Assignment →
What is needed here is a verbatim copy of the records that follow.

*** Material provided ***

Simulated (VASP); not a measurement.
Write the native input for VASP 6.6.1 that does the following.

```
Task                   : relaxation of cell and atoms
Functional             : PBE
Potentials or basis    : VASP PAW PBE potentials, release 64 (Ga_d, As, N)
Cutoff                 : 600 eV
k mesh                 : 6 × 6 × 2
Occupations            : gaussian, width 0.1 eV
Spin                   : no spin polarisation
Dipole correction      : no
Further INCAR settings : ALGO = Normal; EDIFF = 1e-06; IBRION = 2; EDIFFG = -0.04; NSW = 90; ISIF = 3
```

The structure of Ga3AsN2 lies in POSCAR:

*** End of Material provided ***

Exercise output →
Simulated (VASP); not a measurement.
Write the native input for VASP 6.6.1 that does the following.

```
Task                   : relaxation of cell and atoms
Functional             : PBE
Potentials or basis    : VASP PAW PBE potentials, release 64 (Ga_d, As, N)
Cutoff                 : 600 eV
k mesh                 : 6 × 6 × 2
Occupations            : gaussian, width 0.1 eV
Spin                   : no spin polarisation
Dipole correction      : no
Further INCAR settings : ALGO = Normal; EDIFF = 1e-06; IBRION = 2; EDIFFG = -0.04; NSW = 90; ISIF = 3
```

The structure of Ga3AsN2 lies in POSCAR:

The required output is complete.